= Beginning of Section =
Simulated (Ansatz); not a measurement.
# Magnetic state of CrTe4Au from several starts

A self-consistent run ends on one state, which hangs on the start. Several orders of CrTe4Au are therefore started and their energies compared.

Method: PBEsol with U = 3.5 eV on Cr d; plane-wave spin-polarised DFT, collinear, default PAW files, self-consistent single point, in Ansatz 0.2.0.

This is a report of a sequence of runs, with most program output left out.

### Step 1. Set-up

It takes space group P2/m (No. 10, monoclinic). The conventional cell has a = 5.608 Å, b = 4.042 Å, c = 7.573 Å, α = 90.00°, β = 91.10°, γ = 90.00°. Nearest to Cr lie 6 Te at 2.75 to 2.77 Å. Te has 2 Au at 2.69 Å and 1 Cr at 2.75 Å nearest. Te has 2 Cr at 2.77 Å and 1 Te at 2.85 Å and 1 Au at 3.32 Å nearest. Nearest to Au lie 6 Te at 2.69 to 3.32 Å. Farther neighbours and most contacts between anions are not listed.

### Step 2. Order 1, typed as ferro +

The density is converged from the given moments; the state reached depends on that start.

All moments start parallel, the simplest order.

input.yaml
= End of Section =

ACTIVITY:
Taking the entries above, write out exactly the lines starting with the line containing "A self-consistent run" and going on through the line containing "All moments start", both included, and nothing else.

WRITTEN REPLY:
A self-consistent run ends on one state, which hangs on the start. Several orders of CrTe4Au are therefore started and their energies compared.

Method: PBEsol with U = 3.5 eV on Cr d; plane-wave spin-polarised DFT, collinear, default PAW files, self-consistent single point, in Ansatz 0.2.0.

This is a report of a sequence of runs, with most program output left out.

### Step 1. Set-up

It takes space group P2/m (No. 10, monoclinic). The conventional cell has a = 5.608 Å, b = 4.042 Å, c = 7.573 Å, α = 90.00°, β = 91.10°, γ = 90.00°. Nearest to Cr lie 6 Te at 2.75 to 2.77 Å. Te has 2 Au at 2.69 Å and 1 Cr at 2.75 Å nearest. Te has 2 Cr at 2.77 Å and 1 Te at 2.85 Å and 1 Au at 3.32 Å nearest. Nearest to Au lie 6 Te at 2.69 to 3.32 Å. Farther neighbours and most contacts between anions are not listed.

### Step 2. Order 1, typed as ferro +

The density is converged from the given moments; the state reached depends on that start.

All moments start parallel, the simplest order.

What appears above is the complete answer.